RECORDS SHOWN:
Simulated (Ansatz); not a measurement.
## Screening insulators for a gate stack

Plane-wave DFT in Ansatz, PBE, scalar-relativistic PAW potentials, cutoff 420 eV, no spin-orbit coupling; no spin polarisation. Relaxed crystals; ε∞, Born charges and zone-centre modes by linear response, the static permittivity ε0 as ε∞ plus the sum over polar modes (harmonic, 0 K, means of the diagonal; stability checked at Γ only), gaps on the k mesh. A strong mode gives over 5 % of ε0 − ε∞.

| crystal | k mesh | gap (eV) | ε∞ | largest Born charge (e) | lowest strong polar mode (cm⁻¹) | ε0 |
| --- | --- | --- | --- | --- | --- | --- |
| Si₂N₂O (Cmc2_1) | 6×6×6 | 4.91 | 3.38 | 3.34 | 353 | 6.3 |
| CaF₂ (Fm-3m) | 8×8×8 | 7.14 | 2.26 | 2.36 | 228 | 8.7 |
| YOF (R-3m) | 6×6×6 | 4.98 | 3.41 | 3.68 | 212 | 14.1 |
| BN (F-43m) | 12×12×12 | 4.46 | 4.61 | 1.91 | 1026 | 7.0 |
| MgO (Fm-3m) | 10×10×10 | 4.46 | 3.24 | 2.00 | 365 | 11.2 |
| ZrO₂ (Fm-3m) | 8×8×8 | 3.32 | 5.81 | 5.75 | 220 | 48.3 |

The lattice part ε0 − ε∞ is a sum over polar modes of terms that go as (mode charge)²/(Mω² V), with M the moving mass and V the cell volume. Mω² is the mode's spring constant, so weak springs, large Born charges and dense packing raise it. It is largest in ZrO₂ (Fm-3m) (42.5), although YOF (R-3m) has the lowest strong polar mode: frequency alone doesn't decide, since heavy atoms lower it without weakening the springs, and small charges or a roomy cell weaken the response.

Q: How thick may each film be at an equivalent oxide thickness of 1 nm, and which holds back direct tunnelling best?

ASSIGNMENT:
The lines above, starting at the one with "212 | 14.1 |" and ending at the one with "The lattice part", are the only ones to return, exactly as written.

YOUR SOLUTION:
| YOF (R-3m) | 6×6×6 | 4.98 | 3.41 | 3.68 | 212 | 14.1 |
| BN (F-43m) | 12×12×12 | 4.46 | 4.61 | 1.91 | 1026 | 7.0 |
| MgO (Fm-3m) | 10×10×10 | 4.46 | 3.24 | 2.00 | 365 | 11.2 |
| ZrO₂ (Fm-3m) | 8×8×8 | 3.32 | 5.81 | 5.75 | 220 | 48.3 |

The lattice part ε0 − ε∞ is a sum over polar modes of terms that go as (mode charge)²/(Mω² V), with M the moving mass and V the cell volume. Mω² is the mode's spring constant, so weak springs, large Born charges and dense packing raise it. It is largest in ZrO₂ (Fm-3m) (42.5), although YOF (R-3m) has the lowest strong polar mode: frequency alone doesn't decide, since heavy atoms lower it without weakening the springs, and small charges or a roomy cell weaken the response.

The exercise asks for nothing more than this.